----------
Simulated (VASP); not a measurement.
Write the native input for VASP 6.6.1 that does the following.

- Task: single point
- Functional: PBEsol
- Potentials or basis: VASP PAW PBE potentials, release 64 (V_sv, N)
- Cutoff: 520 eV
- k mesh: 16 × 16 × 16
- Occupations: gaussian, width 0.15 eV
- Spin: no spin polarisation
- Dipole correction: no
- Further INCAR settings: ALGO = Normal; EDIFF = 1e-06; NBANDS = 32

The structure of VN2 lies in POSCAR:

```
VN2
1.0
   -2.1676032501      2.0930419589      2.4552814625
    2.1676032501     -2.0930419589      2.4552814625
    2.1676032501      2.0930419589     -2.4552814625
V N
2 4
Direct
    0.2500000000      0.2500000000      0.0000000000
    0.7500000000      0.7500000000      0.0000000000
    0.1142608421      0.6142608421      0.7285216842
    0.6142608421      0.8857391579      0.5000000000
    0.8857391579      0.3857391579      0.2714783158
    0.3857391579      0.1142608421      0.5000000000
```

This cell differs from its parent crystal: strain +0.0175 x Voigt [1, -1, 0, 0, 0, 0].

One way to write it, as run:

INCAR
----------

**ACTIVITY:**
Reproduce each line of the material above precisely.

**RESULT:**
Simulated (VASP); not a measurement.
Write the native input for VASP 6.6.1 that does the following.

- Task: single point
- Functional: PBEsol
- Potentials or basis: VASP PAW PBE potentials, release 64 (V_sv, N)
- Cutoff: 520 eV
- k mesh: 16 × 16 × 16
- Occupations: gaussian, width 0.15 eV
- Spin: no spin polarisation
- Dipole correction: no
- Further INCAR settings: ALGO = Normal; EDIFF = 1e-06; NBANDS = 32

The structure of VN2 lies in POSCAR:

```
VN2
1.0
   -2.1676032501      2.0930419589      2.4552814625
    2.1676032501     -2.0930419589      2.4552814625
    2.1676032501      2.0930419589     -2.4552814625
V N
2 4
Direct
    0.2500000000      0.2500000000      0.0000000000
    0.7500000000      0.7500000000      0.0000000000
    0.1142608421      0.6142608421      0.7285216842
    0.6142608421      0.8857391579      0.5000000000
    0.8857391579      0.3857391579      0.2714783158
    0.3857391579      0.1142608421      0.5000000000
```

This cell differs from its parent crystal: strain +0.0175 x Voigt [1, -1, 0, 0, 0, 0].

One way to write it, as run:

INCAR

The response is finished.